Given information:
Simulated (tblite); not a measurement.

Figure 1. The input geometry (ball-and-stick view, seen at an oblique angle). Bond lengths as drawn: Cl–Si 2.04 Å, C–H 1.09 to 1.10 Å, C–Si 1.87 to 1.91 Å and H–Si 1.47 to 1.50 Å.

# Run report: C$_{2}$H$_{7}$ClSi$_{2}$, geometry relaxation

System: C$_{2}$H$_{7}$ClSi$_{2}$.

Assigned task: Down to the last line, retype the entries above exactly.

Task solution:
Simulated (tblite); not a measurement.

Figure 1. The input geometry (ball-and-stick view, seen at an oblique angle). Bond lengths as drawn: Cl–Si 2.04 Å, C–H 1.09 to 1.10 Å, C–Si 1.87 to 1.91 Å and H–Si 1.47 to 1.50 Å.

# Run report: C$_{2}$H$_{7}$ClSi$_{2}$, geometry relaxation

System: C$_{2}$H$_{7}$ClSi$_{2}$.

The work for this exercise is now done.